[[ Entries shown, beginning ]]
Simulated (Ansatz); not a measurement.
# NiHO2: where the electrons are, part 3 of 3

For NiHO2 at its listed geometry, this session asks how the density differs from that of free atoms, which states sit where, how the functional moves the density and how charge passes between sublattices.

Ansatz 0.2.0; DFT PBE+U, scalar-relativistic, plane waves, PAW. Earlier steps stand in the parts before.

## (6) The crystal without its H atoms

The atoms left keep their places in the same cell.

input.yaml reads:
[[ Entries shown, end ]]

The answer must consist solely of the lines from the first line of the data to the line holding "## (6) The crystal without its H atoms", each given again exactly.

Simulated (Ansatz); not a measurement.
# NiHO2: where the electrons are, part 3 of 3

For NiHO2 at its listed geometry, this session asks how the density differs from that of free atoms, which states sit where, how the functional moves the density and how charge passes between sublattices.

Ansatz 0.2.0; DFT PBE+U, scalar-relativistic, plane waves, PAW. Earlier steps stand in the parts before.

## (6) The crystal without its H atoms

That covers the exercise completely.